########################################

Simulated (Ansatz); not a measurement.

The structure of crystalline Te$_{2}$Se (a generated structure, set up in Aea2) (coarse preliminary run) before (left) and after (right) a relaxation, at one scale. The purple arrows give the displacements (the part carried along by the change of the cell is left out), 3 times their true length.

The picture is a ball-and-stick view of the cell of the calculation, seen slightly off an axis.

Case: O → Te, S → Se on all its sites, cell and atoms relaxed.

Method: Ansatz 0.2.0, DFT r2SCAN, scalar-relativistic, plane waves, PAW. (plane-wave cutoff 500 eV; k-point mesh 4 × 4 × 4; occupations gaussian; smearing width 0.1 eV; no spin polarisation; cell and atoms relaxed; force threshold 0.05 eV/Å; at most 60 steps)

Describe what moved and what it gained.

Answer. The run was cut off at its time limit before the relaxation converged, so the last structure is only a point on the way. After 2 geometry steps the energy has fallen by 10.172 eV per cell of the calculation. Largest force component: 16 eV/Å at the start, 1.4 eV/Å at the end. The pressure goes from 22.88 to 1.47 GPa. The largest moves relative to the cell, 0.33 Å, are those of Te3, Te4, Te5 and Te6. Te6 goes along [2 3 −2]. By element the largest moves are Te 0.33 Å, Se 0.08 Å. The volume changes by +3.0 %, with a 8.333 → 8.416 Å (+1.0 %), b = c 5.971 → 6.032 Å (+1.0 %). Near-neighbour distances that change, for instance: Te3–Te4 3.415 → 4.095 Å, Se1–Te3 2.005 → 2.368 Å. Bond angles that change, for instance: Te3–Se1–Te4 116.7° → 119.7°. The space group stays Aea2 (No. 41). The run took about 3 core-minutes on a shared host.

########################################

> [Work item]:
Stopping at the line containing "Describe what moved and what it gained.", please repeat exactly every line from the very start of the entries, that line included, and nothing more.

> [Written response]:
Simulated (Ansatz); not a measurement.

The structure of crystalline Te$_{2}$Se (a generated structure, set up in Aea2) (coarse preliminary run) before (left) and after (right) a relaxation, at one scale. The purple arrows give the displacements (the part carried along by the change of the cell is left out), 3 times their true length.

The picture is a ball-and-stick view of the cell of the calculation, seen slightly off an axis.

Case: O → Te, S → Se on all its sites, cell and atoms relaxed.

Method: Ansatz 0.2.0, DFT r2SCAN, scalar-relativistic, plane waves, PAW. (plane-wave cutoff 500 eV; k-point mesh 4 × 4 × 4; occupations gaussian; smearing width 0.1 eV; no spin polarisation; cell and atoms relaxed; force threshold 0.05 eV/Å; at most 60 steps)

Describe what moved and what it gained.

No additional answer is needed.